[Opening Information shown section]

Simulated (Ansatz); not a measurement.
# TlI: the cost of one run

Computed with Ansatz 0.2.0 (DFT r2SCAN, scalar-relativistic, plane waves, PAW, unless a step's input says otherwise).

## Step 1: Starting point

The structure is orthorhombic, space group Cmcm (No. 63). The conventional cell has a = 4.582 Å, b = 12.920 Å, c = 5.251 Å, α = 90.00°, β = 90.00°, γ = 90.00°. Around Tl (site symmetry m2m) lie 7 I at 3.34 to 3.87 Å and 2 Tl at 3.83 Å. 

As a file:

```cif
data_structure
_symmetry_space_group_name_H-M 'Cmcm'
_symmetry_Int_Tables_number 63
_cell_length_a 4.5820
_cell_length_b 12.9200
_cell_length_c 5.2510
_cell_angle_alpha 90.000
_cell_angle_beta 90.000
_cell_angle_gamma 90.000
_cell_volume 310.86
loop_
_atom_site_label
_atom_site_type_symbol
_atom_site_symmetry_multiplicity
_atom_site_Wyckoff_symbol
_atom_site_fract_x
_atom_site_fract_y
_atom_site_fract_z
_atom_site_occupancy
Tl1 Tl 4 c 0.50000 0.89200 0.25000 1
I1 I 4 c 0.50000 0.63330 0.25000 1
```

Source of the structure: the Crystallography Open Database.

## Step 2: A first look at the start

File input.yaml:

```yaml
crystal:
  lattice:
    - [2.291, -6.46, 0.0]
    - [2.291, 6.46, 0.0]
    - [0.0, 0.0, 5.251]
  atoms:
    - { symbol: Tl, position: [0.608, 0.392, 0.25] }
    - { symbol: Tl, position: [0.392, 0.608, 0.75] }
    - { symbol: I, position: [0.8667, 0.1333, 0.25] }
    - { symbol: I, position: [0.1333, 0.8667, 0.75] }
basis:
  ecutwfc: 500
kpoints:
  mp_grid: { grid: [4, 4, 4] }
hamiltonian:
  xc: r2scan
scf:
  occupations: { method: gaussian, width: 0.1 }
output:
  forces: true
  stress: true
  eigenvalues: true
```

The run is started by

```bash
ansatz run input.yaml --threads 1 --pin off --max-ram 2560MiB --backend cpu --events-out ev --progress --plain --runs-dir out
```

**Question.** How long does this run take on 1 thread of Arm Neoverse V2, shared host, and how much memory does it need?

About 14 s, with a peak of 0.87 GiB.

[Closing Information shown section]

## Work instruction
What is needed is every line from the start of the entries through the line containing "## Step 1: Starting point", returned word for word and nothing else.

## Task solution
Simulated (Ansatz); not a measurement.
# TlI: the cost of one run

Computed with Ansatz 0.2.0 (DFT r2SCAN, scalar-relativistic, plane waves, PAW, unless a step's input says otherwise).

## Step 1: Starting point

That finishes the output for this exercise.